_Data extracts_
--------------------
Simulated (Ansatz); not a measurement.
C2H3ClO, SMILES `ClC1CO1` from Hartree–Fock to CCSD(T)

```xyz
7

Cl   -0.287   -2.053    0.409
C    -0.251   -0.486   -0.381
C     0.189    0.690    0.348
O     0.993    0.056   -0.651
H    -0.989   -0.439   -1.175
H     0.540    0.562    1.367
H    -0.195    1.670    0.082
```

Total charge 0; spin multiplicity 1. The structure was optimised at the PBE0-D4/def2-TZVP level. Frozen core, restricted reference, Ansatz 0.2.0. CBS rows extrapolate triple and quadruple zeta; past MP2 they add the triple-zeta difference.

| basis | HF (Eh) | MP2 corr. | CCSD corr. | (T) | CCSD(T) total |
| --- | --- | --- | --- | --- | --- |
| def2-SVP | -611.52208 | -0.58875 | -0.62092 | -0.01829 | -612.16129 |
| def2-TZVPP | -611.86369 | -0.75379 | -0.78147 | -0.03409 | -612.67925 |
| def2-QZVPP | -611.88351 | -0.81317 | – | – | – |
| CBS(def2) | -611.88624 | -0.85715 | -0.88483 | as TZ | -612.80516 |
--------------------

_Action item_
Reproduce every line of the entries above, unchanged, from the very first one down to and including the line containing "-0.81317 | – | – | – |".

_Response area_
Simulated (Ansatz); not a measurement.
C2H3ClO, SMILES `ClC1CO1` from Hartree–Fock to CCSD(T)

```xyz
7

Cl   -0.287   -2.053    0.409
C    -0.251   -0.486   -0.381
C     0.189    0.690    0.348
O     0.993    0.056   -0.651
H    -0.989   -0.439   -1.175
H     0.540    0.562    1.367
H    -0.195    1.670    0.082
```

Total charge 0; spin multiplicity 1. The structure was optimised at the PBE0-D4/def2-TZVP level. Frozen core, restricted reference, Ansatz 0.2.0. CBS rows extrapolate triple and quadruple zeta; past MP2 they add the triple-zeta difference.

| basis | HF (Eh) | MP2 corr. | CCSD corr. | (T) | CCSD(T) total |
| --- | --- | --- | --- | --- | --- |
| def2-SVP | -611.52208 | -0.58875 | -0.62092 | -0.01829 | -612.16129 |
| def2-TZVPP | -611.86369 | -0.75379 | -0.78147 | -0.03409 | -612.67925 |
| def2-QZVPP | -611.88351 | -0.81317 | – | – | – |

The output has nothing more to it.